* _DATA PROVIDED_:
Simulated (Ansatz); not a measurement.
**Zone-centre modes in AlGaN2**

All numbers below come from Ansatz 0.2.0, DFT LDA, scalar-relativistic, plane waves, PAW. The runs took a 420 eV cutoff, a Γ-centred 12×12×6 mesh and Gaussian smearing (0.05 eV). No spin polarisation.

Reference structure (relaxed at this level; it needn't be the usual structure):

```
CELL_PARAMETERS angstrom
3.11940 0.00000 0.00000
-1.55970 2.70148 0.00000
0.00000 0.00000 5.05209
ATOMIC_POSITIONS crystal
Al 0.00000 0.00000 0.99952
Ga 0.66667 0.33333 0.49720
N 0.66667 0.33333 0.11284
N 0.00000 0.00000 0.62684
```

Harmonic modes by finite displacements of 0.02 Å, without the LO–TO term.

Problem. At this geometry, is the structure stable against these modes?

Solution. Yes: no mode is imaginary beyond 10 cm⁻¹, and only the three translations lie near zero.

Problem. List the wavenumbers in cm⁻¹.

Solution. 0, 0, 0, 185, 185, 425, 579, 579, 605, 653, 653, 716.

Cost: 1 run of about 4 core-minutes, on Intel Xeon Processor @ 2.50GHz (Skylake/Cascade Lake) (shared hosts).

* _WORK ORDER_: In the material above, locate the line containing "Solution. Yes: no" and the line containing "653, 653, 716.". Transcribe exactly those two lines and every line between them, and nothing more.

* _YOUR SOLUTION_:
Solution. Yes: no mode is imaginary beyond 10 cm⁻¹, and only the three translations lie near zero.

Problem. List the wavenumbers in cm⁻¹.

Solution. 0, 0, 0, 185, 185, 425, 579, 579, 605, 653, 653, 716.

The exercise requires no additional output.